(Requirement):
Set down exactly the first line of the entries and every line after it, through the line with "- Energy extrapolated".

(Source information):
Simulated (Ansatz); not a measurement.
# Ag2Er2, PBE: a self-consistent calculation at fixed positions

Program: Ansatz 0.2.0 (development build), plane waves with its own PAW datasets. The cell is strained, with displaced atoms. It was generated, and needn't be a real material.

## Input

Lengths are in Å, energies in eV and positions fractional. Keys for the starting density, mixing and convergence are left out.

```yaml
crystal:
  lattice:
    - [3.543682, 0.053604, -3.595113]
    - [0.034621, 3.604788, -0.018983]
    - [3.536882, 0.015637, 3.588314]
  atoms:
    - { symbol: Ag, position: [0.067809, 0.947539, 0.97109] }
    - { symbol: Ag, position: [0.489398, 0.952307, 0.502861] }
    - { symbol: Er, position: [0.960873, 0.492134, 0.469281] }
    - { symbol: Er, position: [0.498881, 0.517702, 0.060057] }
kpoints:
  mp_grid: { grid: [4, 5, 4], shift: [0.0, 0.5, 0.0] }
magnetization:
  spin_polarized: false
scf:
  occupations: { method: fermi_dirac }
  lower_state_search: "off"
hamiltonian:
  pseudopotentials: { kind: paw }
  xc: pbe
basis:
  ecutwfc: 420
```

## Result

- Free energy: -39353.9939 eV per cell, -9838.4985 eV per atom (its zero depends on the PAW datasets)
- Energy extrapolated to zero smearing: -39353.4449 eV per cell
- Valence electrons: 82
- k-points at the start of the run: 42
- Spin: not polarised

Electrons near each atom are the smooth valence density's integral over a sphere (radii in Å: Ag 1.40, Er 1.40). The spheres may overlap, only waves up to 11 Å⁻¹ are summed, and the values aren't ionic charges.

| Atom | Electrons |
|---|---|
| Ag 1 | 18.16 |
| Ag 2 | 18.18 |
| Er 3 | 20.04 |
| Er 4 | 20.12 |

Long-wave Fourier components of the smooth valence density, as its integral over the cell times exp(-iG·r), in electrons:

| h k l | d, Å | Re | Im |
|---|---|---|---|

(Written solution):
Simulated (Ansatz); not a measurement.
# Ag2Er2, PBE: a self-consistent calculation at fixed positions

Program: Ansatz 0.2.0 (development build), plane waves with its own PAW datasets. The cell is strained, with displaced atoms. It was generated, and needn't be a real material.

## Input

Lengths are in Å, energies in eV and positions fractional. Keys for the starting density, mixing and convergence are left out.

```yaml
crystal:
  lattice:
    - [3.543682, 0.053604, -3.595113]
    - [0.034621, 3.604788, -0.018983]
    - [3.536882, 0.015637, 3.588314]
  atoms:
    - { symbol: Ag, position: [0.067809, 0.947539, 0.97109] }
    - { symbol: Ag, position: [0.489398, 0.952307, 0.502861] }
    - { symbol: Er, position: [0.960873, 0.492134, 0.469281] }
    - { symbol: Er, position: [0.498881, 0.517702, 0.060057] }
kpoints:
  mp_grid: { grid: [4, 5, 4], shift: [0.0, 0.5, 0.0] }
magnetization:
  spin_polarized: false
scf:
  occupations: { method: fermi_dirac }
  lower_state_search: "off"
hamiltonian:
  pseudopotentials: { kind: paw }
  xc: pbe
basis:
  ecutwfc: 420
```

## Result

- Free energy: -39353.9939 eV per cell, -9838.4985 eV per atom (its zero depends on the PAW datasets)
- Energy extrapolated to zero smearing: -39353.4449 eV per cell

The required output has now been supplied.